Work order:
Only the lines from the start of the material through the line containing "Lengths are in" are to be extracted, exactly as they appear.

Provided information:
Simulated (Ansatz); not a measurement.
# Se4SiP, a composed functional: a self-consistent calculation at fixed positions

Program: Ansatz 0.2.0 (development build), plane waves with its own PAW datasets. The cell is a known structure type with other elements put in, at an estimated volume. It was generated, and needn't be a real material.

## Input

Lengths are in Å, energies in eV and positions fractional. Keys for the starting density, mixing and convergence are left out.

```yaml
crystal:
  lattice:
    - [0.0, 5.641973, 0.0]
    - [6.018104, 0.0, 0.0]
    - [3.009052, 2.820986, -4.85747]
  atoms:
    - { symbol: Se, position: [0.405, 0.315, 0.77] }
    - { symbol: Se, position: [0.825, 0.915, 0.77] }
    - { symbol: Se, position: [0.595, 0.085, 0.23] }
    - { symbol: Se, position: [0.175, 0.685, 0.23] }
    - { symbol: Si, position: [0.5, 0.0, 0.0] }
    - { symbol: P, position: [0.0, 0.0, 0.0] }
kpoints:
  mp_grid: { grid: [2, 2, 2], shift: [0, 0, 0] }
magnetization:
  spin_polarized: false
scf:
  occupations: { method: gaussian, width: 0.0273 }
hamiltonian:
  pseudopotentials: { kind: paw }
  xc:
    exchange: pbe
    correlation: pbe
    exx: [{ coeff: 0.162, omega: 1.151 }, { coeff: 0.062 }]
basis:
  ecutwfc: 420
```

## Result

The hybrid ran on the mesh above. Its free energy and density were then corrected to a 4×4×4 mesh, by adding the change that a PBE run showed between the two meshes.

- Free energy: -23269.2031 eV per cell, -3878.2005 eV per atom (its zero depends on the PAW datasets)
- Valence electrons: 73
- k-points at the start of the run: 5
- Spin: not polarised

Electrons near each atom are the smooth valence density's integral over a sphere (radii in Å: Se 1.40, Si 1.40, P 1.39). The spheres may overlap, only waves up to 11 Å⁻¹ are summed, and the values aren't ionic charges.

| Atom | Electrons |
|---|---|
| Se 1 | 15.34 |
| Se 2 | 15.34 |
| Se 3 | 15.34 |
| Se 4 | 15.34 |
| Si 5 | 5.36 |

Answer space:
Simulated (Ansatz); not a measurement.
# Se4SiP, a composed functional: a self-consistent calculation at fixed positions

Program: Ansatz 0.2.0 (development build), plane waves with its own PAW datasets. The cell is a known structure type with other elements put in, at an estimated volume. It was generated, and needn't be a real material.

## Input

Lengths are in Å, energies in eV and positions fractional. Keys for the starting density, mixing and convergence are left out.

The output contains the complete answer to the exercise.